WORK INSTRUCTION: Retype all of the records precisely.

______________________________

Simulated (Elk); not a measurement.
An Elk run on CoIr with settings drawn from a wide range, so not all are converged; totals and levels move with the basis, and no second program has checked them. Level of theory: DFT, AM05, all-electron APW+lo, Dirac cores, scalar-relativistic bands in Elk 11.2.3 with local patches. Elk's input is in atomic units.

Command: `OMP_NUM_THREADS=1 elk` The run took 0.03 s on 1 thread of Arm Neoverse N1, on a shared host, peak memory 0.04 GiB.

______________________________

EXERCISE ANSWER:
Simulated (Elk); not a measurement.
An Elk run on CoIr with settings drawn from a wide range, so not all are converged; totals and levels move with the basis, and no second program has checked them. Level of theory: DFT, AM05, all-electron APW+lo, Dirac cores, scalar-relativistic bands in Elk 11.2.3 with local patches. Elk's input is in atomic units.

Command: `OMP_NUM_THREADS=1 elk` The run took 0.03 s on 1 thread of Arm Neoverse N1, on a shared host, peak memory 0.04 GiB.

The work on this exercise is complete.